▸ Brief
Print the full listing below exactly, keeping every character as it stands.

▸ Data for analysis
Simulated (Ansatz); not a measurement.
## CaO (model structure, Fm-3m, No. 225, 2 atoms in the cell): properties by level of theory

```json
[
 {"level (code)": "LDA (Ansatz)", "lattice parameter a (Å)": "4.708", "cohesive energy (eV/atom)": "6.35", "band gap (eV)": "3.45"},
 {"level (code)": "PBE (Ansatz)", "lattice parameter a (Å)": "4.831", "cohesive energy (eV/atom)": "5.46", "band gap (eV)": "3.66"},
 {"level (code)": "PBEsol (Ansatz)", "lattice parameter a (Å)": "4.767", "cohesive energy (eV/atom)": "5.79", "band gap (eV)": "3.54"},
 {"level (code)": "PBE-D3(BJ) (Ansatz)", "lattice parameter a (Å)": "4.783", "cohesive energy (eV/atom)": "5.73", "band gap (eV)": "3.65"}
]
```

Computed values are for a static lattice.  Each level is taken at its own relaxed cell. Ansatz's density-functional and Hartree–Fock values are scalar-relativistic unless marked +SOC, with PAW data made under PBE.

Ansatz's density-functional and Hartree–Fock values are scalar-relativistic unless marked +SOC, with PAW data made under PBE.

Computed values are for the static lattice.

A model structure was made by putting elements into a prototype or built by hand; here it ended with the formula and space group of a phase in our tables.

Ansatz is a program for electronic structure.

▸ Exercise output
Simulated (Ansatz); not a measurement.
## CaO (model structure, Fm-3m, No. 225, 2 atoms in the cell): properties by level of theory

```json
[
 {"level (code)": "LDA (Ansatz)", "lattice parameter a (Å)": "4.708", "cohesive energy (eV/atom)": "6.35", "band gap (eV)": "3.45"},
 {"level (code)": "PBE (Ansatz)", "lattice parameter a (Å)": "4.831", "cohesive energy (eV/atom)": "5.46", "band gap (eV)": "3.66"},
 {"level (code)": "PBEsol (Ansatz)", "lattice parameter a (Å)": "4.767", "cohesive energy (eV/atom)": "5.79", "band gap (eV)": "3.54"},
 {"level (code)": "PBE-D3(BJ) (Ansatz)", "lattice parameter a (Å)": "4.783", "cohesive energy (eV/atom)": "5.73", "band gap (eV)": "3.65"}
]
```

Computed values are for a static lattice.  Each level is taken at its own relaxed cell. Ansatz's density-functional and Hartree–Fock values are scalar-relativistic unless marked +SOC, with PAW data made under PBE.

Ansatz's density-functional and Hartree–Fock values are scalar-relativistic unless marked +SOC, with PAW data made under PBE.

Computed values are for the static lattice.

A model structure was made by putting elements into a prototype or built by hand; here it ended with the formula and space group of a phase in our tables.

Ansatz is a program for electronic structure.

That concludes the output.